▬▬▬

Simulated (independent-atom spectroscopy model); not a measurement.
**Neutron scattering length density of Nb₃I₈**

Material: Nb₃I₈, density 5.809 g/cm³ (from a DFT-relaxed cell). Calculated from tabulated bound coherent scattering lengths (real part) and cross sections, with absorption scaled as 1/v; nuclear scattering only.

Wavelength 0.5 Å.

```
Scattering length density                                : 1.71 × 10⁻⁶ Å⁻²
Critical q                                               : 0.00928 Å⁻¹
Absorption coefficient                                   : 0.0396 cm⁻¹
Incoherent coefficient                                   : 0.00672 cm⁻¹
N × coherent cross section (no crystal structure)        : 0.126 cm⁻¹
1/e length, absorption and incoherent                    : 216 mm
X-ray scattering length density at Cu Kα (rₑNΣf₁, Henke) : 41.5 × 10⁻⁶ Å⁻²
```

▬▬▬

** Required action **
Would it be possible to reproduce all the entries exactly as they appear above?

** Worked solution **
Simulated (independent-atom spectroscopy model); not a measurement.
**Neutron scattering length density of Nb₃I₈**

Material: Nb₃I₈, density 5.809 g/cm³ (from a DFT-relaxed cell). Calculated from tabulated bound coherent scattering lengths (real part) and cross sections, with absorption scaled as 1/v; nuclear scattering only.

Wavelength 0.5 Å.

```
Scattering length density                                : 1.71 × 10⁻⁶ Å⁻²
Critical q                                               : 0.00928 Å⁻¹
Absorption coefficient                                   : 0.0396 cm⁻¹
Incoherent coefficient                                   : 0.00672 cm⁻¹
N × coherent cross section (no crystal structure)        : 0.126 cm⁻¹
1/e length, absorption and incoherent                    : 216 mm
X-ray scattering length density at Cu Kα (rₑNΣf₁, Henke) : 41.5 × 10⁻⁶ Å⁻²
```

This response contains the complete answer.